_Work order_
Your task is to repeat the entries exactly from their first line through the line with "The results are computed with CP2K 2026.2.", and to stop there.

....................
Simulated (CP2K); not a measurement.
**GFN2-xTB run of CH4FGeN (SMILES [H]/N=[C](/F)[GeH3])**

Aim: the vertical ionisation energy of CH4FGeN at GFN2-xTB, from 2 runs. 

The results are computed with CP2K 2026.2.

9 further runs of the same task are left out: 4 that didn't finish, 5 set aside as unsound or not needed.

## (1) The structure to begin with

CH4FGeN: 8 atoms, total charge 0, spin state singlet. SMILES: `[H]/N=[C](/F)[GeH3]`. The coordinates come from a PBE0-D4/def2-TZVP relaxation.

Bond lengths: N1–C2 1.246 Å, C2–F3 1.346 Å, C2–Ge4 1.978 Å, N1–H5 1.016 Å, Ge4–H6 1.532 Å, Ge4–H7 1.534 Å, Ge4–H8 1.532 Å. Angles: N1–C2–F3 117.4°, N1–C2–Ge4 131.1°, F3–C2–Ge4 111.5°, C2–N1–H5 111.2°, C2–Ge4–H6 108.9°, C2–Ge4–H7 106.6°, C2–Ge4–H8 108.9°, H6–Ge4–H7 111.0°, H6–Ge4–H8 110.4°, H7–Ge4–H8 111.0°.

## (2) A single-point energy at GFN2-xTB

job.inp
....................

_Task result_
Simulated (CP2K); not a measurement.
**GFN2-xTB run of CH4FGeN (SMILES [H]/N=[C](/F)[GeH3])**

Aim: the vertical ionisation energy of CH4FGeN at GFN2-xTB, from 2 runs. 

The results are computed with CP2K 2026.2.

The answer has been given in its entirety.